ENTRIES SUPPLIED:
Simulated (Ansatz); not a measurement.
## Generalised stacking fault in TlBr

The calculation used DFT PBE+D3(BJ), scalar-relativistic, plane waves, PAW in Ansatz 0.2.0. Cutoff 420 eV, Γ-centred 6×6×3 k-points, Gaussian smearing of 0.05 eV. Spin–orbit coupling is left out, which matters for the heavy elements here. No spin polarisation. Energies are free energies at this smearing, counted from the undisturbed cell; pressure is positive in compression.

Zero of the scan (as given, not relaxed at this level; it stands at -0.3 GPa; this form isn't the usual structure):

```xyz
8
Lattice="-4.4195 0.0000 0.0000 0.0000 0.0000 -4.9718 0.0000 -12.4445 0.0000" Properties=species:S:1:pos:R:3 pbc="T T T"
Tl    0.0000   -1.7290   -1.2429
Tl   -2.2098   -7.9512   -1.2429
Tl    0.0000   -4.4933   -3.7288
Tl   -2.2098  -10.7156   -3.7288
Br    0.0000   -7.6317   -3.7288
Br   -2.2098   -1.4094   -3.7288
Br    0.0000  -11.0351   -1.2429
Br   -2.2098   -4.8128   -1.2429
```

ACTION ITEM:
What is needed is the full listing, reproduced exactly.

WORKED SOLUTION:
Simulated (Ansatz); not a measurement.
## Generalised stacking fault in TlBr

The calculation used DFT PBE+D3(BJ), scalar-relativistic, plane waves, PAW in Ansatz 0.2.0. Cutoff 420 eV, Γ-centred 6×6×3 k-points, Gaussian smearing of 0.05 eV. Spin–orbit coupling is left out, which matters for the heavy elements here. No spin polarisation. Energies are free energies at this smearing, counted from the undisturbed cell; pressure is positive in compression.

Zero of the scan (as given, not relaxed at this level; it stands at -0.3 GPa; this form isn't the usual structure):

```xyz
8
Lattice="-4.4195 0.0000 0.0000 0.0000 0.0000 -4.9718 0.0000 -12.4445 0.0000" Properties=species:S:1:pos:R:3 pbc="T T T"
Tl    0.0000   -1.7290   -1.2429
Tl   -2.2098   -7.9512   -1.2429
Tl    0.0000   -4.4933   -3.7288
Tl   -2.2098  -10.7156   -3.7288
Br    0.0000   -7.6317   -3.7288
Br   -2.2098   -1.4094   -3.7288
Br    0.0000  -11.0351   -1.2429
Br   -2.2098   -4.8128   -1.2429
```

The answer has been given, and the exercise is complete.